Required action: Given the material below, return only the lines starting at the line with "the work starts**" and ending at the line with "21 atoms, charge 1, spin multiplicity 1.", exactly as they appear.

Supplied records:
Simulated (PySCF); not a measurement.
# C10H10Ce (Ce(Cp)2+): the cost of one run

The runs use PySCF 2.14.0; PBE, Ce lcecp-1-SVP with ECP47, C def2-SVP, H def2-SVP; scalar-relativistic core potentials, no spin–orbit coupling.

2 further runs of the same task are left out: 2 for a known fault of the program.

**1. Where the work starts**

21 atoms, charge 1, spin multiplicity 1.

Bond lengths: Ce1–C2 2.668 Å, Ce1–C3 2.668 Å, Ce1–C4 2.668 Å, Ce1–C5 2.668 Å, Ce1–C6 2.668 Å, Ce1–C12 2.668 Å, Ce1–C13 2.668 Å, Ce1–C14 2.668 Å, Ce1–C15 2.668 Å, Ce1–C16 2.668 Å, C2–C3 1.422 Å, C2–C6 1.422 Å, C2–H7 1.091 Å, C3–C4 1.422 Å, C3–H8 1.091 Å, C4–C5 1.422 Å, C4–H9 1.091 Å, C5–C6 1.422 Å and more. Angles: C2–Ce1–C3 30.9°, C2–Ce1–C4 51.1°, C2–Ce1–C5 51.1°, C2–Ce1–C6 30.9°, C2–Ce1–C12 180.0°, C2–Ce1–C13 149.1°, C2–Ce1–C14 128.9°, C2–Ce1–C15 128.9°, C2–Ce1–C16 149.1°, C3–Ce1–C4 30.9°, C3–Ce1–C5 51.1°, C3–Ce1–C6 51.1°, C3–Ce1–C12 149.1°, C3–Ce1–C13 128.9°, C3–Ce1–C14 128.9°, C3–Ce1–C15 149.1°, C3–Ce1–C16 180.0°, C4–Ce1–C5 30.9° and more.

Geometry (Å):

Task output:
**1. Where the work starts**

21 atoms, charge 1, spin multiplicity 1.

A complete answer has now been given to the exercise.